### Data
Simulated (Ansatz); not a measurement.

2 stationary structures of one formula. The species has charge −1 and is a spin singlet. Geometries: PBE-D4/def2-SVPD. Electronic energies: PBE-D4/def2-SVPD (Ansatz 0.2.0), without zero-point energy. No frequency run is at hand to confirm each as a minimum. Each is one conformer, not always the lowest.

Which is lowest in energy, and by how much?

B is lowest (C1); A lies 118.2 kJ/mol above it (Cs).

### Activity
Reproduce the entries above exactly, but only the lines between the line holding "2 stationary structures" and the line holding "Which is lowest in energy, and by how much?", inclusive.

### Solution
2 stationary structures of one formula. The species has charge −1 and is a spin singlet. Geometries: PBE-D4/def2-SVPD. Electronic energies: PBE-D4/def2-SVPD (Ansatz 0.2.0), without zero-point energy. No frequency run is at hand to confirm each as a minimum. Each is one conformer, not always the lowest.

Which is lowest in energy, and by how much?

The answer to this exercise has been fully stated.